> **Requirement**:
Reproduce every line that appears below, precisely and completely.

> **Excerpted records**:
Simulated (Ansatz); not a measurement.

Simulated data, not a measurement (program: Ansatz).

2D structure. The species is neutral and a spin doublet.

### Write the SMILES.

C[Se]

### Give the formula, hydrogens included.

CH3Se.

> **Written response**:
Simulated (Ansatz); not a measurement.

Simulated data, not a measurement (program: Ansatz).

2D structure. The species is neutral and a spin doublet.

### Write the SMILES.

C[Se]

### Give the formula, hydrogens included.

CH3Se.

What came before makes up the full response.